▸ **DATASET**
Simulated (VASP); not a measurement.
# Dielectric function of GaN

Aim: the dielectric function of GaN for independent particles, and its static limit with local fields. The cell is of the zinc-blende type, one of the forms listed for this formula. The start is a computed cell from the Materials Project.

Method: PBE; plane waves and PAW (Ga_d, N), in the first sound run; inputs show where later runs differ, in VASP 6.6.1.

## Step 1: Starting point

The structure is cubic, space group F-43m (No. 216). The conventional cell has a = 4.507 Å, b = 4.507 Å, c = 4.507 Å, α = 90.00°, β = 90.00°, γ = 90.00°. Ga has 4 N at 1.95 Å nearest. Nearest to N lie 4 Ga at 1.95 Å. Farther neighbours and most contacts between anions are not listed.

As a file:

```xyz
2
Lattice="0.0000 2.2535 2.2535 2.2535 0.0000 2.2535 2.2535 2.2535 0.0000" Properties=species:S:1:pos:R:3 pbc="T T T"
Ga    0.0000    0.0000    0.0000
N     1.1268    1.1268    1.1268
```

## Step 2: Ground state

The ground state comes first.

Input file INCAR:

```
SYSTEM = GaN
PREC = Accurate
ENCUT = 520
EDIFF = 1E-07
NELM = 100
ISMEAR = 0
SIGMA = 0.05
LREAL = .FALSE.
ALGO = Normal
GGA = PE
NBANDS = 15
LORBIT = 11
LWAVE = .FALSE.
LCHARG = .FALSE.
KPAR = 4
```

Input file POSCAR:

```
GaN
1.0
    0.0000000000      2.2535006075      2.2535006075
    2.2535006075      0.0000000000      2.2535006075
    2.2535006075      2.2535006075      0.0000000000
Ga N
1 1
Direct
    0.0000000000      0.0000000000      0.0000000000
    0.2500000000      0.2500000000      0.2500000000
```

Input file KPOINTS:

▸ **TASK ITEM**
Retype the listing above exactly as it appears.

▸ **YOUR SOLUTION**
Simulated (VASP); not a measurement.
# Dielectric function of GaN

Aim: the dielectric function of GaN for independent particles, and its static limit with local fields. The cell is of the zinc-blende type, one of the forms listed for this formula. The start is a computed cell from the Materials Project.

Method: PBE; plane waves and PAW (Ga_d, N), in the first sound run; inputs show where later runs differ, in VASP 6.6.1.

## Step 1: Starting point

The structure is cubic, space group F-43m (No. 216). The conventional cell has a = 4.507 Å, b = 4.507 Å, c = 4.507 Å, α = 90.00°, β = 90.00°, γ = 90.00°. Ga has 4 N at 1.95 Å nearest. Nearest to N lie 4 Ga at 1.95 Å. Farther neighbours and most contacts between anions are not listed.

As a file:

```xyz
2
Lattice="0.0000 2.2535 2.2535 2.2535 0.0000 2.2535 2.2535 2.2535 0.0000" Properties=species:S:1:pos:R:3 pbc="T T T"
Ga    0.0000    0.0000    0.0000
N     1.1268    1.1268    1.1268
```

## Step 2: Ground state

The ground state comes first.

Input file INCAR:

```
SYSTEM = GaN
PREC = Accurate
ENCUT = 520
EDIFF = 1E-07
NELM = 100
ISMEAR = 0
SIGMA = 0.05
LREAL = .FALSE.
ALGO = Normal
GGA = PE
NBANDS = 15
LORBIT = 11
LWAVE = .FALSE.
LCHARG = .FALSE.
KPAR = 4
```

Input file POSCAR:

```
GaN
1.0
    0.0000000000      2.2535006075      2.2535006075
    2.2535006075      0.0000000000      2.2535006075
    2.2535006075      2.2535006075      0.0000000000
Ga N
1 1
Direct
    0.0000000000      0.0000000000      0.0000000000
    0.2500000000      0.2500000000      0.2500000000
```

Input file KPOINTS:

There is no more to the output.